Your job with the data below: print everything from the line that holds "Formation energies are" down to the line that holds "Temperature and zero-point", ends included, exactly, and nothing else.

==========

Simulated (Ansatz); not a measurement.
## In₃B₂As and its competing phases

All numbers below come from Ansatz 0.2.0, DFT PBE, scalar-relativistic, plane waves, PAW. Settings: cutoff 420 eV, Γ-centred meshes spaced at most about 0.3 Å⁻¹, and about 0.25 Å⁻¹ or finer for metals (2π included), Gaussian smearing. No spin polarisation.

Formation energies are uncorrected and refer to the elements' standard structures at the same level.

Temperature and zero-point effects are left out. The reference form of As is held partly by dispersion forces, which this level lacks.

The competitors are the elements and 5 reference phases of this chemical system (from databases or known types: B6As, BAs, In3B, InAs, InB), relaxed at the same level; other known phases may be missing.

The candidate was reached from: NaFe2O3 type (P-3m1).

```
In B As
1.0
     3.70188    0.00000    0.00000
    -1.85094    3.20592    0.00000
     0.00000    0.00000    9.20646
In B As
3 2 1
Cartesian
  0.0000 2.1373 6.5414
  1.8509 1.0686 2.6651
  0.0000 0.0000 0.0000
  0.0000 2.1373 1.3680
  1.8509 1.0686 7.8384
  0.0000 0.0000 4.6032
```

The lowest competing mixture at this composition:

==========

(Task answer)
Formation energies are uncorrected and refer to the elements' standard structures at the same level.

Temperature and zero-point effects are left out. The reference form of As is held partly by dispersion forces, which this level lacks.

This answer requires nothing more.